Would you please repeat the material exactly, from the first line to the last?

• Recorded information:
####################

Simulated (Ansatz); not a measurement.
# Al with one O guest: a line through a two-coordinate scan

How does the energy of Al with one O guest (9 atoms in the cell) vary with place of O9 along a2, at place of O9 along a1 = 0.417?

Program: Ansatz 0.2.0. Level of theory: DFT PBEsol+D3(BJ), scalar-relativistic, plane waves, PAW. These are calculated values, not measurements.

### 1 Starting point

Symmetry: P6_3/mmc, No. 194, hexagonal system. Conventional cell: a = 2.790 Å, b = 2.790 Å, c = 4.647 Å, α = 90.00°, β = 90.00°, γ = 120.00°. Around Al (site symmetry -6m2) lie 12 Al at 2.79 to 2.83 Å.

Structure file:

####################

• Reply:
Simulated (Ansatz); not a measurement.
# Al with one O guest: a line through a two-coordinate scan

How does the energy of Al with one O guest (9 atoms in the cell) vary with place of O9 along a2, at place of O9 along a1 = 0.417?

Program: Ansatz 0.2.0. Level of theory: DFT PBEsol+D3(BJ), scalar-relativistic, plane waves, PAW. These are calculated values, not measurements.

### 1 Starting point

Symmetry: P6_3/mmc, No. 194, hexagonal system. Conventional cell: a = 2.790 Å, b = 2.790 Å, c = 4.647 Å, α = 90.00°, β = 90.00°, γ = 120.00°. Around Al (site symmetry -6m2) lie 12 Al at 2.79 to 2.83 Å.

Structure file:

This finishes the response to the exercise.